_SOURCE DATA_:
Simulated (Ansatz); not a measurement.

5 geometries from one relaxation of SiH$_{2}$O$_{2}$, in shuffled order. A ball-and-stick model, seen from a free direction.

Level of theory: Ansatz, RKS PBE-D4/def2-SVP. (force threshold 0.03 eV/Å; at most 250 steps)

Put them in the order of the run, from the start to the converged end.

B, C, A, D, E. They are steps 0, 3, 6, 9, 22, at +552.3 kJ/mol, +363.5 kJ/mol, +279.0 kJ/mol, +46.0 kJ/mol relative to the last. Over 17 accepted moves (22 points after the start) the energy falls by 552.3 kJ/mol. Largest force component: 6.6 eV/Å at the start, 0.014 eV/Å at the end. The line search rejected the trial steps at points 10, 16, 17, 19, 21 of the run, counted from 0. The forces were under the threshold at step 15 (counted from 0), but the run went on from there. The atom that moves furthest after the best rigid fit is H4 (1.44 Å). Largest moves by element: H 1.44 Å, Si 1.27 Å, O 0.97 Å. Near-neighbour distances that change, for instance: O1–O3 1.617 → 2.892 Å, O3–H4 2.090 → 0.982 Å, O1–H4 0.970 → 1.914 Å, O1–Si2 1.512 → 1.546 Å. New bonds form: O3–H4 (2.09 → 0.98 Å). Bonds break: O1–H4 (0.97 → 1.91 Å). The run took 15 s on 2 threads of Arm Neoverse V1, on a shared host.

_WORK REQUEST_:
Print exactly the lines from the beginning of the entries through the line with "Put them in". Output nothing more.

_WORKED SOLUTION_:
Simulated (Ansatz); not a measurement.

5 geometries from one relaxation of SiH$_{2}$O$_{2}$, in shuffled order. A ball-and-stick model, seen from a free direction.

Level of theory: Ansatz, RKS PBE-D4/def2-SVP. (force threshold 0.03 eV/Å; at most 250 steps)

Put them in the order of the run, from the start to the converged end.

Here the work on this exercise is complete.